* **WORK INSTRUCTION**
Repeat each line of the material below without change.

* **DATA UNDER STUDY**
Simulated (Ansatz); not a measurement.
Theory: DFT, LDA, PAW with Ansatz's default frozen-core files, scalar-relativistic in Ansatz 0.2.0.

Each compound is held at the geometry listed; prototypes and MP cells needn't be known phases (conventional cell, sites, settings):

* **ANSWER SPACE**
Simulated (Ansatz); not a measurement.
Theory: DFT, LDA, PAW with Ansatz's default frozen-core files, scalar-relativistic in Ansatz 0.2.0.

Each compound is held at the geometry listed; prototypes and MP cells needn't be known phases (conventional cell, sites, settings):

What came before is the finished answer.